Work request: When you reach the line containing "2.61 | 7.48 |" in the records below, start copying exactly, and stop once you have copied the line containing "1.78 | 12.36 |".

Entries shown:
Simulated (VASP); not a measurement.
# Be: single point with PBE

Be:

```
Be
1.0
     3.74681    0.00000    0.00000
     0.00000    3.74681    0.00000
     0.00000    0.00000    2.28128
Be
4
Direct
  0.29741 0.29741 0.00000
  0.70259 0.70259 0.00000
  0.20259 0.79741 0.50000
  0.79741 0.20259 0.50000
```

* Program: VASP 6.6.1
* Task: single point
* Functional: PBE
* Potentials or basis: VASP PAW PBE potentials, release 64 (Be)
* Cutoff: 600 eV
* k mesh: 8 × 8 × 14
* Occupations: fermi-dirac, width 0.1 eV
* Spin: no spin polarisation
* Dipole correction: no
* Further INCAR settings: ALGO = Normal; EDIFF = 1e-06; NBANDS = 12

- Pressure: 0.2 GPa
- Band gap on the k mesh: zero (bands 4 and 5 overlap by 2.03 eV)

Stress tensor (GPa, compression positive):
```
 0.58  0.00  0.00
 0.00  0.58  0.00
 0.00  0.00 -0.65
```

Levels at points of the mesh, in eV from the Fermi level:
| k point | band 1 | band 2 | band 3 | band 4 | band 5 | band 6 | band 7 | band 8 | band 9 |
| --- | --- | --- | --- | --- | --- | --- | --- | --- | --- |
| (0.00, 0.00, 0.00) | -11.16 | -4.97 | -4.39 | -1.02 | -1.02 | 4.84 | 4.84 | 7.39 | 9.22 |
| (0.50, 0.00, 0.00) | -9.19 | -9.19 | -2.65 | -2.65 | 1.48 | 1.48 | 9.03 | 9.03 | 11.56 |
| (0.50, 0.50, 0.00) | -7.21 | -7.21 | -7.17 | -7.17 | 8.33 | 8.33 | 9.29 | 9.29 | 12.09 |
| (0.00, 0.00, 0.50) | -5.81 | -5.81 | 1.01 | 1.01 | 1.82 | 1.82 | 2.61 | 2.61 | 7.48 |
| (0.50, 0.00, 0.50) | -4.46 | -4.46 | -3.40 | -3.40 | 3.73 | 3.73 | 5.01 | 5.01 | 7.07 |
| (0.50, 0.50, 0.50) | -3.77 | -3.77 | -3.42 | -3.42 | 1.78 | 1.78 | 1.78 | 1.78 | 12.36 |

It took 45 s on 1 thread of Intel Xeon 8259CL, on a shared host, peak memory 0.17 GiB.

Solution:
| (0.00, 0.00, 0.50) | -5.81 | -5.81 | 1.01 | 1.01 | 1.82 | 1.82 | 2.61 | 2.61 | 7.48 |
| (0.50, 0.00, 0.50) | -4.46 | -4.46 | -3.40 | -3.40 | 3.73 | 3.73 | 5.01 | 5.01 | 7.07 |
| (0.50, 0.50, 0.50) | -3.77 | -3.77 | -3.42 | -3.42 | 1.78 | 1.78 | 1.78 | 1.78 | 12.36 |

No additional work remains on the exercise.